Every line of the data below is to be written out again exactly.

Records shown section start

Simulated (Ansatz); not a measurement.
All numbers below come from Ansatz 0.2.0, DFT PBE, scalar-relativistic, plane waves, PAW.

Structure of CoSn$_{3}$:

Records shown section end

# Solution
Simulated (Ansatz); not a measurement.
All numbers below come from Ansatz 0.2.0, DFT PBE, scalar-relativistic, plane waves, PAW.

Structure of CoSn$_{3}$:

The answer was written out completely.